Exercise: Could you reproduce, from the records below, everything from the line with "Base system: RbCl" down to the line with "- pressure 100", keeping both of those lines and changing nothing?

Material provided:
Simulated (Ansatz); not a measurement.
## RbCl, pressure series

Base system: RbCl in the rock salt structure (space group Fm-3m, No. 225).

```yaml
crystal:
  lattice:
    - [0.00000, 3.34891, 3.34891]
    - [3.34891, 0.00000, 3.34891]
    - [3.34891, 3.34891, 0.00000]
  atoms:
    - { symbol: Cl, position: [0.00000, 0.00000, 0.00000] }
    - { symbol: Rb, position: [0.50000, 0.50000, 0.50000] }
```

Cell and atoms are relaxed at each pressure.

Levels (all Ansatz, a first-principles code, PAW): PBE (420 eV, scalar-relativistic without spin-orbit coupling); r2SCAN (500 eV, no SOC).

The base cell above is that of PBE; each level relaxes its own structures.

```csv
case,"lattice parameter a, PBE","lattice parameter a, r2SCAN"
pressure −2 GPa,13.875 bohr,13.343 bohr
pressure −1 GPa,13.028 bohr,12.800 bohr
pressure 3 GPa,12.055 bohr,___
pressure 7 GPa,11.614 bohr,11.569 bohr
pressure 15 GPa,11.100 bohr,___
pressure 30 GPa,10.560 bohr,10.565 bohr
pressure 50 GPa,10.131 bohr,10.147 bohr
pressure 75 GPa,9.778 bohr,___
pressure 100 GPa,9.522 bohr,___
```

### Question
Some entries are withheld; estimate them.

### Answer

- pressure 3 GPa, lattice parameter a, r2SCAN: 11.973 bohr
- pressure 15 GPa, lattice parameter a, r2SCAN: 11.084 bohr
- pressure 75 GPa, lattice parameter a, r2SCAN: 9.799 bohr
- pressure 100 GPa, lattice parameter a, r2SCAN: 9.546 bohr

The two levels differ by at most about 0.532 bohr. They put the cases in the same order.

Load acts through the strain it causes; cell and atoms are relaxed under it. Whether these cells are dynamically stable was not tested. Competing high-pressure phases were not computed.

Task response:
Base system: RbCl in the rock salt structure (space group Fm-3m, No. 225).

```yaml
crystal:
  lattice:
    - [0.00000, 3.34891, 3.34891]
    - [3.34891, 0.00000, 3.34891]
    - [3.34891, 3.34891, 0.00000]
  atoms:
    - { symbol: Cl, position: [0.00000, 0.00000, 0.00000] }
    - { symbol: Rb, position: [0.50000, 0.50000, 0.50000] }
```

Cell and atoms are relaxed at each pressure.

Levels (all Ansatz, a first-principles code, PAW): PBE (420 eV, scalar-relativistic without spin-orbit coupling); r2SCAN (500 eV, no SOC).

The base cell above is that of PBE; each level relaxes its own structures.

```csv
case,"lattice parameter a, PBE","lattice parameter a, r2SCAN"
pressure −2 GPa,13.875 bohr,13.343 bohr
pressure −1 GPa,13.028 bohr,12.800 bohr
pressure 3 GPa,12.055 bohr,___
pressure 7 GPa,11.614 bohr,11.569 bohr
pressure 15 GPa,11.100 bohr,___
pressure 30 GPa,10.560 bohr,10.565 bohr
pressure 50 GPa,10.131 bohr,10.147 bohr
pressure 75 GPa,9.778 bohr,___
pressure 100 GPa,9.522 bohr,___
```

### Question
Some entries are withheld; estimate them.

### Answer

- pressure 3 GPa, lattice parameter a, r2SCAN: 11.973 bohr
- pressure 15 GPa, lattice parameter a, r2SCAN: 11.084 bohr
- pressure 75 GPa, lattice parameter a, r2SCAN: 9.799 bohr
- pressure 100 GPa, lattice parameter a, r2SCAN: 9.546 bohr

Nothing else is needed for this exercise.